▸ **ACTIVITY**
Everything from the first line of the records below through the line containing "cell | 36 | 36 |" is to be retyped exactly; leave out the rest.

▸ **DATA SHOWN**
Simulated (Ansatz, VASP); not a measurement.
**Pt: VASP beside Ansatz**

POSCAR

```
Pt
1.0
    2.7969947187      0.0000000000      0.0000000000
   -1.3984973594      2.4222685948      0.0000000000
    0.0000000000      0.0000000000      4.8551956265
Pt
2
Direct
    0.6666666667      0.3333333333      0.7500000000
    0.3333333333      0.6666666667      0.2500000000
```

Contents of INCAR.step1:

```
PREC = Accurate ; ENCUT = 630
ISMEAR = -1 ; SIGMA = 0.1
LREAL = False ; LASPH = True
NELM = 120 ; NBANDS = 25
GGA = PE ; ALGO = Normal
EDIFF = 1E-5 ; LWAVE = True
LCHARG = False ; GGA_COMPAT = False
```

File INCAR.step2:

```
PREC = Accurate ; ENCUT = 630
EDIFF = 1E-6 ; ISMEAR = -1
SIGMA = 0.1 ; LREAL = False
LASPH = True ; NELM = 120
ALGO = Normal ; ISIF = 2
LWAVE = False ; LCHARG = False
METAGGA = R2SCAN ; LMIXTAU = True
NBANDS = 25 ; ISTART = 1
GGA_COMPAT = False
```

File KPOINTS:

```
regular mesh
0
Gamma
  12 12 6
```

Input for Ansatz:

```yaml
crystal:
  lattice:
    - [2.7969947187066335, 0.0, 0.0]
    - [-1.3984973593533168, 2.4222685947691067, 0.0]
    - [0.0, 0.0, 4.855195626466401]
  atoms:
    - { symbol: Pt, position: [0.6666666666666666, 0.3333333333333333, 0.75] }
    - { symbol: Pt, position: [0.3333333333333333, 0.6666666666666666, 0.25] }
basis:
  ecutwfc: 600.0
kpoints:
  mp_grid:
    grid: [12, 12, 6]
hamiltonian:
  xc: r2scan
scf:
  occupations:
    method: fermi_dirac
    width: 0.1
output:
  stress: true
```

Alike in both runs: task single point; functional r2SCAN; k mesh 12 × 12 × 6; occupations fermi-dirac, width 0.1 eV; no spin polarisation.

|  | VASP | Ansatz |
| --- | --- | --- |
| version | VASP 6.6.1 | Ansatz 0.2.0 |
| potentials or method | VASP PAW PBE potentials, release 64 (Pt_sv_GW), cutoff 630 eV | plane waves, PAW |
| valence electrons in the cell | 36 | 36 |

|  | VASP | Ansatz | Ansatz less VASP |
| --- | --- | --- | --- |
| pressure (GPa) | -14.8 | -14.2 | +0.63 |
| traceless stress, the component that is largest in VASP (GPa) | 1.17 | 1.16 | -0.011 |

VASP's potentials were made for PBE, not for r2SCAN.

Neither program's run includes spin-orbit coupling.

▸ **EXERCISE RESPONSE**
Simulated (Ansatz, VASP); not a measurement.
**Pt: VASP beside Ansatz**

POSCAR

```
Pt
1.0
    2.7969947187      0.0000000000      0.0000000000
   -1.3984973594      2.4222685948      0.0000000000
    0.0000000000      0.0000000000      4.8551956265
Pt
2
Direct
    0.6666666667      0.3333333333      0.7500000000
    0.3333333333      0.6666666667      0.2500000000
```

Contents of INCAR.step1:

```
PREC = Accurate ; ENCUT = 630
ISMEAR = -1 ; SIGMA = 0.1
LREAL = False ; LASPH = True
NELM = 120 ; NBANDS = 25
GGA = PE ; ALGO = Normal
EDIFF = 1E-5 ; LWAVE = True
LCHARG = False ; GGA_COMPAT = False
```

File INCAR.step2:

```
PREC = Accurate ; ENCUT = 630
EDIFF = 1E-6 ; ISMEAR = -1
SIGMA = 0.1 ; LREAL = False
LASPH = True ; NELM = 120
ALGO = Normal ; ISIF = 2
LWAVE = False ; LCHARG = False
METAGGA = R2SCAN ; LMIXTAU = True
NBANDS = 25 ; ISTART = 1
GGA_COMPAT = False
```

File KPOINTS:

```
regular mesh
0
Gamma
  12 12 6
```

Input for Ansatz:

```yaml
crystal:
  lattice:
    - [2.7969947187066335, 0.0, 0.0]
    - [-1.3984973593533168, 2.4222685947691067, 0.0]
    - [0.0, 0.0, 4.855195626466401]
  atoms:
    - { symbol: Pt, position: [0.6666666666666666, 0.3333333333333333, 0.75] }
    - { symbol: Pt, position: [0.3333333333333333, 0.6666666666666666, 0.25] }
basis:
  ecutwfc: 600.0
kpoints:
  mp_grid:
    grid: [12, 12, 6]
hamiltonian:
  xc: r2scan
scf:
  occupations:
    method: fermi_dirac
    width: 0.1
output:
  stress: true
```

Alike in both runs: task single point; functional r2SCAN; k mesh 12 × 12 × 6; occupations fermi-dirac, width 0.1 eV; no spin polarisation.

|  | VASP | Ansatz |
| --- | --- | --- |
| version | VASP 6.6.1 | Ansatz 0.2.0 |
| potentials or method | VASP PAW PBE potentials, release 64 (Pt_sv_GW), cutoff 630 eV | plane waves, PAW |
| valence electrons in the cell | 36 | 36 |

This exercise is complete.